▶ [MATERIAL SUPPLIED]:
══════

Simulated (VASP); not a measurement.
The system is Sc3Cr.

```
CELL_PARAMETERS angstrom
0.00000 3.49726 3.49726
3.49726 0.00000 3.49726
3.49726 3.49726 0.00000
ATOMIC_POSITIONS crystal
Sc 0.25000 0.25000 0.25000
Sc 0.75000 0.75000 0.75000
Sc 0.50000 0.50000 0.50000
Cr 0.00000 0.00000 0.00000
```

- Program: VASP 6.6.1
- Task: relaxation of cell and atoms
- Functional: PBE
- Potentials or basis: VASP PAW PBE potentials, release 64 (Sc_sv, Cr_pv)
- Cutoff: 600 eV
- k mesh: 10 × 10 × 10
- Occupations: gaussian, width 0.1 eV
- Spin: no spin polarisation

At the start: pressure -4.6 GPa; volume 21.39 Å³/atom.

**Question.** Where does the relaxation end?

══════

Return the records in full. Omit nothing.

▶ [WRITTEN SOLUTION]:
Simulated (VASP); not a measurement.
The system is Sc3Cr.

```
CELL_PARAMETERS angstrom
0.00000 3.49726 3.49726
3.49726 0.00000 3.49726
3.49726 3.49726 0.00000
ATOMIC_POSITIONS crystal
Sc 0.25000 0.25000 0.25000
Sc 0.75000 0.75000 0.75000
Sc 0.50000 0.50000 0.50000
Cr 0.00000 0.00000 0.00000
```

- Program: VASP 6.6.1
- Task: relaxation of cell and atoms
- Functional: PBE
- Potentials or basis: VASP PAW PBE potentials, release 64 (Sc_sv, Cr_pv)
- Cutoff: 600 eV
- k mesh: 10 × 10 × 10
- Occupations: gaussian, width 0.1 eV
- Spin: no spin polarisation

At the start: pressure -4.6 GPa; volume 21.39 Å³/atom.

**Question.** Where does the relaxation end?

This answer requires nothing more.